<<<<

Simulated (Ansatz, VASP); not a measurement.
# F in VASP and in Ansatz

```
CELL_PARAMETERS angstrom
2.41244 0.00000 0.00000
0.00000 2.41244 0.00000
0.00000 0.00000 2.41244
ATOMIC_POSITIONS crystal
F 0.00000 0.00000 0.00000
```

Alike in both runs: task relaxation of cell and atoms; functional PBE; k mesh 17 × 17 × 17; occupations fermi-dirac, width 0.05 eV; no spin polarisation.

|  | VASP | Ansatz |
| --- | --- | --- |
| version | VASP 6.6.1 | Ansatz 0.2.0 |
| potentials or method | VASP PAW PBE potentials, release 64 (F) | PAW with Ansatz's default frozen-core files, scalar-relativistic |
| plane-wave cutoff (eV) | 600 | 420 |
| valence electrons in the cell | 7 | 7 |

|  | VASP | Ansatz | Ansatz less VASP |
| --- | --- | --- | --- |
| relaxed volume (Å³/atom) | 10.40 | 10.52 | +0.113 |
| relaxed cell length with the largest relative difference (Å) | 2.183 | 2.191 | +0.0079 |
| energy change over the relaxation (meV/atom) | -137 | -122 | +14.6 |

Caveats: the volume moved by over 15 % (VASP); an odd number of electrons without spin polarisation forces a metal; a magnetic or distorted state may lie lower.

>>>>

ASSIGNMENT :: Output each line of the material above with no deviation.

RESULT ::
Simulated (Ansatz, VASP); not a measurement.
# F in VASP and in Ansatz

```
CELL_PARAMETERS angstrom
2.41244 0.00000 0.00000
0.00000 2.41244 0.00000
0.00000 0.00000 2.41244
ATOMIC_POSITIONS crystal
F 0.00000 0.00000 0.00000
```

Alike in both runs: task relaxation of cell and atoms; functional PBE; k mesh 17 × 17 × 17; occupations fermi-dirac, width 0.05 eV; no spin polarisation.

|  | VASP | Ansatz |
| --- | --- | --- |
| version | VASP 6.6.1 | Ansatz 0.2.0 |
| potentials or method | VASP PAW PBE potentials, release 64 (F) | PAW with Ansatz's default frozen-core files, scalar-relativistic |
| plane-wave cutoff (eV) | 600 | 420 |
| valence electrons in the cell | 7 | 7 |

|  | VASP | Ansatz | Ansatz less VASP |
| --- | --- | --- | --- |
| relaxed volume (Å³/atom) | 10.40 | 10.52 | +0.113 |
| relaxed cell length with the largest relative difference (Å) | 2.183 | 2.191 | +0.0079 |
| energy change over the relaxation (meV/atom) | -137 | -122 | +14.6 |

Caveats: the volume moved by over 15 % (VASP); an odd number of electrons without spin polarisation forces a metal; a magnetic or distorted state may lie lower.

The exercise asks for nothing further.